= Assigned task =
Print the listing below in its entirety, character for character.

= Data to examine =
════════════════

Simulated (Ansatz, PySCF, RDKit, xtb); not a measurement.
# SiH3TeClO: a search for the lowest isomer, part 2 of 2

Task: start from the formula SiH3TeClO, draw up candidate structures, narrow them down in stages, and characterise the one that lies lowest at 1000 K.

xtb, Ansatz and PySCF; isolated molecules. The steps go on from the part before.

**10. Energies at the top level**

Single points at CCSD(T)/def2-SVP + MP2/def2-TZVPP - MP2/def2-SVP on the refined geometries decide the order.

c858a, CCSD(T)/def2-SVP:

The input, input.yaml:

════════════════

= Answer box =
Simulated (Ansatz, PySCF, RDKit, xtb); not a measurement.
# SiH3TeClO: a search for the lowest isomer, part 2 of 2

Task: start from the formula SiH3TeClO, draw up candidate structures, narrow them down in stages, and characterise the one that lies lowest at 1000 K.

xtb, Ansatz and PySCF; isolated molecules. The steps go on from the part before.

**10. Energies at the top level**

Single points at CCSD(T)/def2-SVP + MP2/def2-TZVPP - MP2/def2-SVP on the refined geometries decide the order.

c858a, CCSD(T)/def2-SVP:

The input, input.yaml:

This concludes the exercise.